[Start of Attachment]

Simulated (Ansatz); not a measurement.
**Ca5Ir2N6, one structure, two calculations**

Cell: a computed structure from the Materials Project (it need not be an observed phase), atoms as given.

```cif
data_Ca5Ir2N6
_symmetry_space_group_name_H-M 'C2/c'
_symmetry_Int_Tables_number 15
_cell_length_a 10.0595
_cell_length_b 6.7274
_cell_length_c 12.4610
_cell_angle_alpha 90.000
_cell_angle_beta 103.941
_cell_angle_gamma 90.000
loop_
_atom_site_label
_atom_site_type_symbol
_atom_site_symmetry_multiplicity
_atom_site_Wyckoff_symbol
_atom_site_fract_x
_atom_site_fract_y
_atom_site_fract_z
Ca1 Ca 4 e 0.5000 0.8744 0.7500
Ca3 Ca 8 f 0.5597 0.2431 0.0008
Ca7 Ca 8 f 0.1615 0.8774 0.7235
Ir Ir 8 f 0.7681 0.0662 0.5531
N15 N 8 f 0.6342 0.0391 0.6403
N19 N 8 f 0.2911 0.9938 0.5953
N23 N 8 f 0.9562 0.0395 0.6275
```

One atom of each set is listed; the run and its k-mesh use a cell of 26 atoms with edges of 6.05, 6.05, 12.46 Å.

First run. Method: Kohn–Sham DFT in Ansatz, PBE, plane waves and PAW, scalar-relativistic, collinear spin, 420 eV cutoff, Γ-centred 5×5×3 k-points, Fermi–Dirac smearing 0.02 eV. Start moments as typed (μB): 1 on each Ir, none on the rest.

[End of Attachment]

**REQUIREMENT:** Using the listing above, return word for word each line from the one that has "Cell: a computed" through the one that has "One atom of", and no line outside that range.

**ANSWER AREA:**
Cell: a computed structure from the Materials Project (it need not be an observed phase), atoms as given.

```cif
data_Ca5Ir2N6
_symmetry_space_group_name_H-M 'C2/c'
_symmetry_Int_Tables_number 15
_cell_length_a 10.0595
_cell_length_b 6.7274
_cell_length_c 12.4610
_cell_angle_alpha 90.000
_cell_angle_beta 103.941
_cell_angle_gamma 90.000
loop_
_atom_site_label
_atom_site_type_symbol
_atom_site_symmetry_multiplicity
_atom_site_Wyckoff_symbol
_atom_site_fract_x
_atom_site_fract_y
_atom_site_fract_z
Ca1 Ca 4 e 0.5000 0.8744 0.7500
Ca3 Ca 8 f 0.5597 0.2431 0.0008
Ca7 Ca 8 f 0.1615 0.8774 0.7235
Ir Ir 8 f 0.7681 0.0662 0.5531
N15 N 8 f 0.6342 0.0391 0.6403
N19 N 8 f 0.2911 0.9938 0.5953
N23 N 8 f 0.9562 0.0395 0.6275
```

One atom of each set is listed; the run and its k-mesh use a cell of 26 atoms with edges of 6.05, 6.05, 12.46 Å.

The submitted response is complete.